Transcribe exactly the span of lines that begins the records and ends with the line holding "Where does this", both boundary lines included.

── Data provided
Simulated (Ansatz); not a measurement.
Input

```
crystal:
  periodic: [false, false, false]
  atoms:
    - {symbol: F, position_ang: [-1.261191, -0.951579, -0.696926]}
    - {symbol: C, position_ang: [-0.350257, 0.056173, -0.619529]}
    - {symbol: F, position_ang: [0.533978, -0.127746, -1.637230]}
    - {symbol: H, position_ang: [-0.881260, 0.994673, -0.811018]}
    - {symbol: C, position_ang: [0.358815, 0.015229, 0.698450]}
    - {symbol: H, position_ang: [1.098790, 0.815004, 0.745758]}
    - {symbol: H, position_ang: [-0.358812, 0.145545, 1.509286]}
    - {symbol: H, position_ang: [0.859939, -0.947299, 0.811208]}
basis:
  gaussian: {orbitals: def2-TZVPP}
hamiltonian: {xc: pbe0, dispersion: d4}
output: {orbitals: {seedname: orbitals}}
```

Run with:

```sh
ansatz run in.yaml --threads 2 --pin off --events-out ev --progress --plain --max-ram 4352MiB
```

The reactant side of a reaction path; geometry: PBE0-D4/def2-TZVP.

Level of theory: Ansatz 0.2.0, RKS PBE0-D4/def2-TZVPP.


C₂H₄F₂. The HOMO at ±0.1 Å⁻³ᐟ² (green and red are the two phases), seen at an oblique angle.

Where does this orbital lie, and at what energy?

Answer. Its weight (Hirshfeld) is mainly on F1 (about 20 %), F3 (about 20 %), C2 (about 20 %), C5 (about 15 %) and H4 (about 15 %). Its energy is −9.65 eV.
────

__Response box__:
Simulated (Ansatz); not a measurement.
Input

```
crystal:
  periodic: [false, false, false]
  atoms:
    - {symbol: F, position_ang: [-1.261191, -0.951579, -0.696926]}
    - {symbol: C, position_ang: [-0.350257, 0.056173, -0.619529]}
    - {symbol: F, position_ang: [0.533978, -0.127746, -1.637230]}
    - {symbol: H, position_ang: [-0.881260, 0.994673, -0.811018]}
    - {symbol: C, position_ang: [0.358815, 0.015229, 0.698450]}
    - {symbol: H, position_ang: [1.098790, 0.815004, 0.745758]}
    - {symbol: H, position_ang: [-0.358812, 0.145545, 1.509286]}
    - {symbol: H, position_ang: [0.859939, -0.947299, 0.811208]}
basis:
  gaussian: {orbitals: def2-TZVPP}
hamiltonian: {xc: pbe0, dispersion: d4}
output: {orbitals: {seedname: orbitals}}
```

Run with:

```sh
ansatz run in.yaml --threads 2 --pin off --events-out ev --progress --plain --max-ram 4352MiB
```

The reactant side of a reaction path; geometry: PBE0-D4/def2-TZVP.

Level of theory: Ansatz 0.2.0, RKS PBE0-D4/def2-TZVPP.


C₂H₄F₂. The HOMO at ±0.1 Å⁻³ᐟ² (green and red are the two phases), seen at an oblique angle.

Where does this orbital lie, and at what energy?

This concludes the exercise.